#### [WORK TASK]
Using the data below, output the first line and every line after it up to and including the line containing "Aim: the single point of TePdSe with PBEsol.", exactly as written and with nothing added.

#### [ENTRIES SUPPLIED]
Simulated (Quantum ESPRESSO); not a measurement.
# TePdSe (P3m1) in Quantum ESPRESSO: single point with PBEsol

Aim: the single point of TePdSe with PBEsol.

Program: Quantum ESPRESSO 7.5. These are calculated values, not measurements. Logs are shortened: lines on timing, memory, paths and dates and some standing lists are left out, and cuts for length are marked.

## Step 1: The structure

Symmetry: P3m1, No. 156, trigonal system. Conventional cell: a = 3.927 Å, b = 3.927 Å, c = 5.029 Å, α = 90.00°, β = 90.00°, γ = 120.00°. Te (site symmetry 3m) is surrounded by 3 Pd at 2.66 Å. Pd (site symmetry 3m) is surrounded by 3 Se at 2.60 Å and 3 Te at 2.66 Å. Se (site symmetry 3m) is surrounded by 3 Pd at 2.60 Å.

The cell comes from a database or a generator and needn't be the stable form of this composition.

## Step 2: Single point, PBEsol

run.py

#### [TASK RESPONSE]
Simulated (Quantum ESPRESSO); not a measurement.
# TePdSe (P3m1) in Quantum ESPRESSO: single point with PBEsol

Aim: the single point of TePdSe with PBEsol.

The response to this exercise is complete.